== Segment start ==

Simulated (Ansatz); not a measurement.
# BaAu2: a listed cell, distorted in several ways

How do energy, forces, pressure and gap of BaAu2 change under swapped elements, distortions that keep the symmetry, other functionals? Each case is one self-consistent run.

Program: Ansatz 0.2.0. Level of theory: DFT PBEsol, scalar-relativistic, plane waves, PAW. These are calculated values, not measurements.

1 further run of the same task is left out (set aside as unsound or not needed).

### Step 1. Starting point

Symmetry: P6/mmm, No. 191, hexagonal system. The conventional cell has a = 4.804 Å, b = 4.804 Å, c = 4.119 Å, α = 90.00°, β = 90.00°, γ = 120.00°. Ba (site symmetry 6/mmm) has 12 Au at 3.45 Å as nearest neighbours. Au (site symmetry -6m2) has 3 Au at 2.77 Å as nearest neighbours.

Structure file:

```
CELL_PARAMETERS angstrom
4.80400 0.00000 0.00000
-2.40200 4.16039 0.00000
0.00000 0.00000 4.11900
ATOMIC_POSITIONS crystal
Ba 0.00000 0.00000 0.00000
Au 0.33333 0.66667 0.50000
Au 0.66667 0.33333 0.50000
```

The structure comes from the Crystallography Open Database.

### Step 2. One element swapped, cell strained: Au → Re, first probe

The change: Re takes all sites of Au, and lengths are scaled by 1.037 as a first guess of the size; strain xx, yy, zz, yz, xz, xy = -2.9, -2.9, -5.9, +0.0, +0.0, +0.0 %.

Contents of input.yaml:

== Segment end ==

Exercise: Write out the records once more, precisely as they stand.

Written reply:
Simulated (Ansatz); not a measurement.
# BaAu2: a listed cell, distorted in several ways

How do energy, forces, pressure and gap of BaAu2 change under swapped elements, distortions that keep the symmetry, other functionals? Each case is one self-consistent run.

Program: Ansatz 0.2.0. Level of theory: DFT PBEsol, scalar-relativistic, plane waves, PAW. These are calculated values, not measurements.

1 further run of the same task is left out (set aside as unsound or not needed).

### Step 1. Starting point

Symmetry: P6/mmm, No. 191, hexagonal system. The conventional cell has a = 4.804 Å, b = 4.804 Å, c = 4.119 Å, α = 90.00°, β = 90.00°, γ = 120.00°. Ba (site symmetry 6/mmm) has 12 Au at 3.45 Å as nearest neighbours. Au (site symmetry -6m2) has 3 Au at 2.77 Å as nearest neighbours.

Structure file:

```
CELL_PARAMETERS angstrom
4.80400 0.00000 0.00000
-2.40200 4.16039 0.00000
0.00000 0.00000 4.11900
ATOMIC_POSITIONS crystal
Ba 0.00000 0.00000 0.00000
Au 0.33333 0.66667 0.50000
Au 0.66667 0.33333 0.50000
```

The structure comes from the Crystallography Open Database.

### Step 2. One element swapped, cell strained: Au → Re, first probe

The change: Re takes all sites of Au, and lengths are scaled by 1.037 as a first guess of the size; strain xx, yy, zz, yz, xz, xy = -2.9, -2.9, -5.9, +0.0, +0.0, +0.0 %.

Contents of input.yaml:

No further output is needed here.